# [Extracted entries]
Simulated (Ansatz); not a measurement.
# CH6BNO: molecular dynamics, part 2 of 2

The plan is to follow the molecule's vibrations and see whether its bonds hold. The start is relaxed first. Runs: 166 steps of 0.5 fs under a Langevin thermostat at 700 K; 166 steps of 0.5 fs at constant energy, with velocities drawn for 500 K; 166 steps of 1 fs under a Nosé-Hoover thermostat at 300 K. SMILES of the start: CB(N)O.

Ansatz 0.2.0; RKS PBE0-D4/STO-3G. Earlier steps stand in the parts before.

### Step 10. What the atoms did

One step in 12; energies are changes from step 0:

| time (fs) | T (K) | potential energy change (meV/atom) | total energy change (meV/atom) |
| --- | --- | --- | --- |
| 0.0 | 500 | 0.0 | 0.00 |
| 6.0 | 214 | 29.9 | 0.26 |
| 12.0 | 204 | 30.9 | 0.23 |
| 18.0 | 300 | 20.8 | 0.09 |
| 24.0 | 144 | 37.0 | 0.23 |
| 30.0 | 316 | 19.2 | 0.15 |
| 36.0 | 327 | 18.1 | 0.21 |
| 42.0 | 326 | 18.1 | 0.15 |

# [Exercise]
Using the listing above, copy exactly the line that contains "# CH6BNO: molecular dynamics, part 2 of 2", the line that contains "18.1 | 0.21 |", and each line that falls between them.

# [Exercise response]
# CH6BNO: molecular dynamics, part 2 of 2

The plan is to follow the molecule's vibrations and see whether its bonds hold. The start is relaxed first. Runs: 166 steps of 0.5 fs under a Langevin thermostat at 700 K; 166 steps of 0.5 fs at constant energy, with velocities drawn for 500 K; 166 steps of 1 fs under a Nosé-Hoover thermostat at 300 K. SMILES of the start: CB(N)O.

Ansatz 0.2.0; RKS PBE0-D4/STO-3G. Earlier steps stand in the parts before.

### Step 10. What the atoms did

One step in 12; energies are changes from step 0:

| time (fs) | T (K) | potential energy change (meV/atom) | total energy change (meV/atom) |
| --- | --- | --- | --- |
| 0.0 | 500 | 0.0 | 0.00 |
| 6.0 | 214 | 29.9 | 0.26 |
| 12.0 | 204 | 30.9 | 0.23 |
| 18.0 | 300 | 20.8 | 0.09 |
| 24.0 | 144 | 37.0 | 0.23 |
| 30.0 | 316 | 19.2 | 0.15 |
| 36.0 | 327 | 18.1 | 0.21 |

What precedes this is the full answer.